-- Work item --
Below are records; please set down exactly the lines from the first through the one containing "- CASSCF(2,2)/cc-pVDZ, energy".

*** Information supplied Section Begins ***

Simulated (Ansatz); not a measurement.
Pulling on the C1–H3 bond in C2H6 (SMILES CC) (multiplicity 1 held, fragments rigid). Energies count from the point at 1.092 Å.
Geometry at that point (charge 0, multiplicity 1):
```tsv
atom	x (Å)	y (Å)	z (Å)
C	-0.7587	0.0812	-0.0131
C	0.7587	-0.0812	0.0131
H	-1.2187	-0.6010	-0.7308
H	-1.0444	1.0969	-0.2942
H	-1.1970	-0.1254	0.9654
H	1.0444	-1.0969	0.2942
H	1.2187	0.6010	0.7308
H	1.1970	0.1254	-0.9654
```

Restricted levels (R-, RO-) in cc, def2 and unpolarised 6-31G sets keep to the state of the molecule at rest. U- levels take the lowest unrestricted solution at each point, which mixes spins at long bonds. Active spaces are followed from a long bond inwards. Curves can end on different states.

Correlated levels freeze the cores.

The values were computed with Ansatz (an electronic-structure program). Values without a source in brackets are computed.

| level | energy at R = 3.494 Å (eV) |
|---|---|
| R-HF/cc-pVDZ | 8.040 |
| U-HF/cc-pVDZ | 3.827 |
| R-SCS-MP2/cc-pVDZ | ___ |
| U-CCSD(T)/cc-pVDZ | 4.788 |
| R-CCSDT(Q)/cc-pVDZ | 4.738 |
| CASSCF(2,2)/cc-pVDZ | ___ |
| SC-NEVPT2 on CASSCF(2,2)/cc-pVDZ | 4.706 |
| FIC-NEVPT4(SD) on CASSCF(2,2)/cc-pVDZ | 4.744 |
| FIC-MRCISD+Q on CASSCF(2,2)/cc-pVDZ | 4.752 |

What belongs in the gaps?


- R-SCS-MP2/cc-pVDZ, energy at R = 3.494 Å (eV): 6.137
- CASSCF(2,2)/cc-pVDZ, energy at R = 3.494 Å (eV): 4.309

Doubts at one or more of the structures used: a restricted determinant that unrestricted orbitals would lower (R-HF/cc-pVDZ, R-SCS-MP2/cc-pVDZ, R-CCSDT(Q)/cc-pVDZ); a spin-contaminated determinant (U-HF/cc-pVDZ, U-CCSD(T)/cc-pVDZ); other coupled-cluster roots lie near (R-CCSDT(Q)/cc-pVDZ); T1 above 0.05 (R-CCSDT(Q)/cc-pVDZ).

*** Information supplied Section Ends ***

-- Task solution --
Simulated (Ansatz); not a measurement.
Pulling on the C1–H3 bond in C2H6 (SMILES CC) (multiplicity 1 held, fragments rigid). Energies count from the point at 1.092 Å.
Geometry at that point (charge 0, multiplicity 1):
```tsv
atom	x (Å)	y (Å)	z (Å)
C	-0.7587	0.0812	-0.0131
C	0.7587	-0.0812	0.0131
H	-1.2187	-0.6010	-0.7308
H	-1.0444	1.0969	-0.2942
H	-1.1970	-0.1254	0.9654
H	1.0444	-1.0969	0.2942
H	1.2187	0.6010	0.7308
H	1.1970	0.1254	-0.9654
```

Restricted levels (R-, RO-) in cc, def2 and unpolarised 6-31G sets keep to the state of the molecule at rest. U- levels take the lowest unrestricted solution at each point, which mixes spins at long bonds. Active spaces are followed from a long bond inwards. Curves can end on different states.

Correlated levels freeze the cores.

The values were computed with Ansatz (an electronic-structure program). Values without a source in brackets are computed.

| level | energy at R = 3.494 Å (eV) |
|---|---|
| R-HF/cc-pVDZ | 8.040 |
| U-HF/cc-pVDZ | 3.827 |
| R-SCS-MP2/cc-pVDZ | ___ |
| U-CCSD(T)/cc-pVDZ | 4.788 |
| R-CCSDT(Q)/cc-pVDZ | 4.738 |
| CASSCF(2,2)/cc-pVDZ | ___ |
| SC-NEVPT2 on CASSCF(2,2)/cc-pVDZ | 4.706 |
| FIC-NEVPT4(SD) on CASSCF(2,2)/cc-pVDZ | 4.744 |
| FIC-MRCISD+Q on CASSCF(2,2)/cc-pVDZ | 4.752 |

What belongs in the gaps?


- R-SCS-MP2/cc-pVDZ, energy at R = 3.494 Å (eV): 6.137
- CASSCF(2,2)/cc-pVDZ, energy at R = 3.494 Å (eV): 4.309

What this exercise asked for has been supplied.